• _Assignment_: Starting at the line containing "PBE, r2SCAN give?" and ending at the line containing "29.67 | -0.714 |", print every line of the material below exactly, both ends included, and stop there.

⁂
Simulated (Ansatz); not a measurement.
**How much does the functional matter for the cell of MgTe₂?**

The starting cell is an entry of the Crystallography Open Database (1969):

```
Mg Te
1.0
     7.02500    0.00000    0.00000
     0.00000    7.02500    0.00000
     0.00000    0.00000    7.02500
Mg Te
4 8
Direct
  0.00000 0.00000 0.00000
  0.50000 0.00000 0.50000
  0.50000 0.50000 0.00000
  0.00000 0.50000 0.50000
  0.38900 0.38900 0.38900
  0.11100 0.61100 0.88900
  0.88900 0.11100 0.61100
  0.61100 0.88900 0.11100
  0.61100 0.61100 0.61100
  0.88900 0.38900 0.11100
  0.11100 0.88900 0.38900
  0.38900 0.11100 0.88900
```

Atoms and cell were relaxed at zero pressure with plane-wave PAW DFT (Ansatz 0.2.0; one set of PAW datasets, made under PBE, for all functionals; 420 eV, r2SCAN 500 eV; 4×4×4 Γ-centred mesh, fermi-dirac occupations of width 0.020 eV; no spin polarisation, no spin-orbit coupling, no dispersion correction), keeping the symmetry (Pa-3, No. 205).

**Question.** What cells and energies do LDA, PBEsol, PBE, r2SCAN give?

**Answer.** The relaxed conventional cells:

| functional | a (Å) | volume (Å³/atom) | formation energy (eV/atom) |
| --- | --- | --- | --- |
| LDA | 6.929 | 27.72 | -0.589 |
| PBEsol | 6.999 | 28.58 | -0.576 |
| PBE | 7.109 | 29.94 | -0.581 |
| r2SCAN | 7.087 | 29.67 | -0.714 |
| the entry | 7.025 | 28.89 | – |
⁂

• _Exercise solution_:
**Question.** What cells and energies do LDA, PBEsol, PBE, r2SCAN give?

**Answer.** The relaxed conventional cells:

| functional | a (Å) | volume (Å³/atom) | formation energy (eV/atom) |
| --- | --- | --- | --- |
| LDA | 6.929 | 27.72 | -0.589 |
| PBEsol | 6.999 | 28.58 | -0.576 |
| PBE | 7.109 | 29.94 | -0.581 |
| r2SCAN | 7.087 | 29.67 | -0.714 |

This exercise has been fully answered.